### DATA EXCERPTS
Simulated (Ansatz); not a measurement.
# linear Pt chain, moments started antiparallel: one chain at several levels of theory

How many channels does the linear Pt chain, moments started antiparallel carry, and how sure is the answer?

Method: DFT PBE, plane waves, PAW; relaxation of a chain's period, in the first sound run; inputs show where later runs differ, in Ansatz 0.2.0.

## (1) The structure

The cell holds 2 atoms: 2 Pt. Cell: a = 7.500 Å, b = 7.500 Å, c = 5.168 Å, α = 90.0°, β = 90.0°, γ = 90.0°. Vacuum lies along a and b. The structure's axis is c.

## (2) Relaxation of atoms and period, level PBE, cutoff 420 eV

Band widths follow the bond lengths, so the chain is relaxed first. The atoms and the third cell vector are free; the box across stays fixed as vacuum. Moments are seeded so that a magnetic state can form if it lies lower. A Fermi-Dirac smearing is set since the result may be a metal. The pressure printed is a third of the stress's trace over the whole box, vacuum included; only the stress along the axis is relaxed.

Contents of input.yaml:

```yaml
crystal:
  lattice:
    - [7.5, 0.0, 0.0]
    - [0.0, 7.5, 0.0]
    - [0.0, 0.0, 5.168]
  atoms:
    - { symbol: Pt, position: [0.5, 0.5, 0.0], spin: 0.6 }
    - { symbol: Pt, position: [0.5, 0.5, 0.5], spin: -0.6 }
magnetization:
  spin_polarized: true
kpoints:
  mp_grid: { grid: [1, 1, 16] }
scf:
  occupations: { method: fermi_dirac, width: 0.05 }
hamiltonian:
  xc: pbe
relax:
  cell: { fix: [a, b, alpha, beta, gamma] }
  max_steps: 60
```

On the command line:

### WORK INSTRUCTION
Go through the material and set every line down again exactly.

### WRITTEN ANSWER
Simulated (Ansatz); not a measurement.
# linear Pt chain, moments started antiparallel: one chain at several levels of theory

How many channels does the linear Pt chain, moments started antiparallel carry, and how sure is the answer?

Method: DFT PBE, plane waves, PAW; relaxation of a chain's period, in the first sound run; inputs show where later runs differ, in Ansatz 0.2.0.

## (1) The structure

The cell holds 2 atoms: 2 Pt. Cell: a = 7.500 Å, b = 7.500 Å, c = 5.168 Å, α = 90.0°, β = 90.0°, γ = 90.0°. Vacuum lies along a and b. The structure's axis is c.

## (2) Relaxation of atoms and period, level PBE, cutoff 420 eV

Band widths follow the bond lengths, so the chain is relaxed first. The atoms and the third cell vector are free; the box across stays fixed as vacuum. Moments are seeded so that a magnetic state can form if it lies lower. A Fermi-Dirac smearing is set since the result may be a metal. The pressure printed is a third of the stress's trace over the whole box, vacuum included; only the stress along the axis is relaxed.

Contents of input.yaml:

```yaml
crystal:
  lattice:
    - [7.5, 0.0, 0.0]
    - [0.0, 7.5, 0.0]
    - [0.0, 0.0, 5.168]
  atoms:
    - { symbol: Pt, position: [0.5, 0.5, 0.0], spin: 0.6 }
    - { symbol: Pt, position: [0.5, 0.5, 0.5], spin: -0.6 }
magnetization:
  spin_polarized: true
kpoints:
  mp_grid: { grid: [1, 1, 16] }
scf:
  occupations: { method: fermi_dirac, width: 0.05 }
hamiltonian:
  xc: pbe
relax:
  cell: { fix: [a, b, alpha, beta, gamma] }
  max_steps: 60
```

On the command line:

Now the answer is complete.